EXTRACTED ENTRIES:
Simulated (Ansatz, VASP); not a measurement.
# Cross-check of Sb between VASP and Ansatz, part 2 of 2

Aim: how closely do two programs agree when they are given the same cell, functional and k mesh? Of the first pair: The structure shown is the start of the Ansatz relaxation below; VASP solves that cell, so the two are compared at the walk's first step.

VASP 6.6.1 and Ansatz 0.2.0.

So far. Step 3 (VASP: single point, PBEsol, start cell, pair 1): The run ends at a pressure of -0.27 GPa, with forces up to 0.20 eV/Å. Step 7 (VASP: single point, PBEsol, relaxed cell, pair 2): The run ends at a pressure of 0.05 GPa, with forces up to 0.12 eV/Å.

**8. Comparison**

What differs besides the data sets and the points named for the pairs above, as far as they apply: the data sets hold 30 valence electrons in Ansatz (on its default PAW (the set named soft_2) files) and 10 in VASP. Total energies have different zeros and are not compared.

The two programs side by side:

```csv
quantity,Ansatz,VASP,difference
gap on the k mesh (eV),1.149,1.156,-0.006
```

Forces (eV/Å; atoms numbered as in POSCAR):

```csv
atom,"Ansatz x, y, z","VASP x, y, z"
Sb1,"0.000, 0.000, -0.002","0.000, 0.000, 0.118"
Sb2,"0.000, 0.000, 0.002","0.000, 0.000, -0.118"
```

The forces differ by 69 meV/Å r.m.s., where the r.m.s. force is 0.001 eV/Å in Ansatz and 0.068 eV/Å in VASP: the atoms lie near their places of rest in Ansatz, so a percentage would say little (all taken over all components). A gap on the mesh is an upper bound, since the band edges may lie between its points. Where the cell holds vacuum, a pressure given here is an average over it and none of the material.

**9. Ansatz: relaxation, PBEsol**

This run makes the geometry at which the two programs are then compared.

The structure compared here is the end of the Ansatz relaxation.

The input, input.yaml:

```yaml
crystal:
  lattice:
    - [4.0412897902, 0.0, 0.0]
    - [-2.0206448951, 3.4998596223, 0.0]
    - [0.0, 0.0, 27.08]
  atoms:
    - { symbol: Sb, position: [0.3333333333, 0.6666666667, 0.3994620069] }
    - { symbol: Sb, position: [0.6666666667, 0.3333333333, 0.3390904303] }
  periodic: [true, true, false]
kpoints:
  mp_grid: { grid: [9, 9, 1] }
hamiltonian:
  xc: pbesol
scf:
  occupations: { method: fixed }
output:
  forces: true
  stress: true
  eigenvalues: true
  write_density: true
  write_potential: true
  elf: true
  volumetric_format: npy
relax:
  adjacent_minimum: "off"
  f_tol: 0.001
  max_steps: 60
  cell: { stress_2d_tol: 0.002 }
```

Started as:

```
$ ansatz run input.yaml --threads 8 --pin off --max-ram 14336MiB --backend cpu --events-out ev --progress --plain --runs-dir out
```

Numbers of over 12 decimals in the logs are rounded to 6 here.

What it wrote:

WORK REQUEST:
Beginning with the opening line above, retype the records exactly through the line with "VASP 6.6.1 and Ansatz 0.2.0.", both ends included.

WRITTEN RESPONSE:
Simulated (Ansatz, VASP); not a measurement.
# Cross-check of Sb between VASP and Ansatz, part 2 of 2

Aim: how closely do two programs agree when they are given the same cell, functional and k mesh? Of the first pair: The structure shown is the start of the Ansatz relaxation below; VASP solves that cell, so the two are compared at the walk's first step.

VASP 6.6.1 and Ansatz 0.2.0.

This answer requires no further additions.